▶ [Assignment]
Retype, word for word, each line between the lines holding "# MgSi2H6O2: which" and "### 10 The final energy", inclusive, and leave the rest of the data alone.

*** Data records ***
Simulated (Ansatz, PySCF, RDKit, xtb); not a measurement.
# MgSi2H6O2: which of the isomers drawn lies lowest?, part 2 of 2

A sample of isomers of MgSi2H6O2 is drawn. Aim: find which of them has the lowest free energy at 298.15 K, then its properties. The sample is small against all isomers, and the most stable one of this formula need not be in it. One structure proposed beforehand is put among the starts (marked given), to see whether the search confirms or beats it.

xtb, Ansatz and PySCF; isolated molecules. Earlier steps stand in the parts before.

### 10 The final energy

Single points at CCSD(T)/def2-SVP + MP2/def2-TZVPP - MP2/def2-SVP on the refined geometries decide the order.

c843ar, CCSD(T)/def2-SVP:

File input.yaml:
*** End of Data records ***

▶ [Solution]
# MgSi2H6O2: which of the isomers drawn lies lowest?, part 2 of 2

A sample of isomers of MgSi2H6O2 is drawn. Aim: find which of them has the lowest free energy at 298.15 K, then its properties. The sample is small against all isomers, and the most stable one of this formula need not be in it. One structure proposed beforehand is put among the starts (marked given), to see whether the search confirms or beats it.

xtb, Ansatz and PySCF; isolated molecules. Earlier steps stand in the parts before.

### 10 The final energy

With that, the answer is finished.